■ Recorded information

..............................

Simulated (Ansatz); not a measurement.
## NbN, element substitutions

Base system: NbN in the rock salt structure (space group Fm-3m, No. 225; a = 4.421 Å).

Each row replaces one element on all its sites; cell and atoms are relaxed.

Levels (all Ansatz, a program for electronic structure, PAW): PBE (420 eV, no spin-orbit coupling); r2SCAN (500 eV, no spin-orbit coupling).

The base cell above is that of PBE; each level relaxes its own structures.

..............................

■ Work request
Copy out each line above, character for character.

■ Exercise output
Simulated (Ansatz); not a measurement.
## NbN, element substitutions

Base system: NbN in the rock salt structure (space group Fm-3m, No. 225; a = 4.421 Å).

Each row replaces one element on all its sites; cell and atoms are relaxed.

Levels (all Ansatz, a program for electronic structure, PAW): PBE (420 eV, no spin-orbit coupling); r2SCAN (500 eV, no spin-orbit coupling).

The base cell above is that of PBE; each level relaxes its own structures.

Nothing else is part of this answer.